» Assigned task:
Using the listing below, retype exactly the lines starting at the one with "Starting structure of" and ending at the one with "Question: Predict the outcome.", and include both.

» Raw data:
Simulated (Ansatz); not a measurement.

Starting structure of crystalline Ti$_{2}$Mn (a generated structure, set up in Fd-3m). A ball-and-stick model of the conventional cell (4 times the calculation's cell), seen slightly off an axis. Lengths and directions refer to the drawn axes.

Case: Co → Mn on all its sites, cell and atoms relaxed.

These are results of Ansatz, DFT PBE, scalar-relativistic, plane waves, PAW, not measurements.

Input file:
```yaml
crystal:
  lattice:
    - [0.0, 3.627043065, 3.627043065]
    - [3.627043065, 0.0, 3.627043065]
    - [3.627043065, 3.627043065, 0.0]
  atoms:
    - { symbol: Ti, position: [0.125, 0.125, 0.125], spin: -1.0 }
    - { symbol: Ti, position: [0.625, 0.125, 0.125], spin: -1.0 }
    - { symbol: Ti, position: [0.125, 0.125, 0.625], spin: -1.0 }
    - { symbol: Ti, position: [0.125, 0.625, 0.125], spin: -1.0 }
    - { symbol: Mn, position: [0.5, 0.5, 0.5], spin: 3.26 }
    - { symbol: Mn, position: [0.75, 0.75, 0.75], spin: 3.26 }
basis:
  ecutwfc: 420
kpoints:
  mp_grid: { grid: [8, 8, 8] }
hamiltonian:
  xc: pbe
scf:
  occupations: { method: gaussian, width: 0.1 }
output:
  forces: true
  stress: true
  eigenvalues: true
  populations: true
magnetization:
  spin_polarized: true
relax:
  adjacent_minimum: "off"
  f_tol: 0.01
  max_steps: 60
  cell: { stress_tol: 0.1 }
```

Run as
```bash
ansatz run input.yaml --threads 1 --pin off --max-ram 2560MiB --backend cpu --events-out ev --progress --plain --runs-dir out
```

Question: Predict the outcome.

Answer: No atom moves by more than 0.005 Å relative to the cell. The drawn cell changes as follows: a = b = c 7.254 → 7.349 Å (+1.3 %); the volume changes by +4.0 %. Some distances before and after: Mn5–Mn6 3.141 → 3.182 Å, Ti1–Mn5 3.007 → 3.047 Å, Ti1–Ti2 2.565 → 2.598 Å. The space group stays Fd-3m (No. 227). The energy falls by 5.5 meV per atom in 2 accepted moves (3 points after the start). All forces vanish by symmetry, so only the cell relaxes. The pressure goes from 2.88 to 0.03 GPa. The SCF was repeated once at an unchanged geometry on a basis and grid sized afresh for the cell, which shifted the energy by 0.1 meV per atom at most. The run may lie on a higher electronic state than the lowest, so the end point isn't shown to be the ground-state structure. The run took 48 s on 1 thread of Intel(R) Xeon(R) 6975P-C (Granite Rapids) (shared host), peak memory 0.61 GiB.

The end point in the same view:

» Solution:
Starting structure of crystalline Ti$_{2}$Mn (a generated structure, set up in Fd-3m). A ball-and-stick model of the conventional cell (4 times the calculation's cell), seen slightly off an axis. Lengths and directions refer to the drawn axes.

Case: Co → Mn on all its sites, cell and atoms relaxed.

These are results of Ansatz, DFT PBE, scalar-relativistic, plane waves, PAW, not measurements.

Input file:
```yaml
crystal:
  lattice:
    - [0.0, 3.627043065, 3.627043065]
    - [3.627043065, 0.0, 3.627043065]
    - [3.627043065, 3.627043065, 0.0]
  atoms:
    - { symbol: Ti, position: [0.125, 0.125, 0.125], spin: -1.0 }
    - { symbol: Ti, position: [0.625, 0.125, 0.125], spin: -1.0 }
    - { symbol: Ti, position: [0.125, 0.125, 0.625], spin: -1.0 }
    - { symbol: Ti, position: [0.125, 0.625, 0.125], spin: -1.0 }
    - { symbol: Mn, position: [0.5, 0.5, 0.5], spin: 3.26 }
    - { symbol: Mn, position: [0.75, 0.75, 0.75], spin: 3.26 }
basis:
  ecutwfc: 420
kpoints:
  mp_grid: { grid: [8, 8, 8] }
hamiltonian:
  xc: pbe
scf:
  occupations: { method: gaussian, width: 0.1 }
output:
  forces: true
  stress: true
  eigenvalues: true
  populations: true
magnetization:
  spin_polarized: true
relax:
  adjacent_minimum: "off"
  f_tol: 0.01
  max_steps: 60
  cell: { stress_tol: 0.1 }
```

Run as
```bash
ansatz run input.yaml --threads 1 --pin off --max-ram 2560MiB --backend cpu --events-out ev --progress --plain --runs-dir out
```

Question: Predict the outcome.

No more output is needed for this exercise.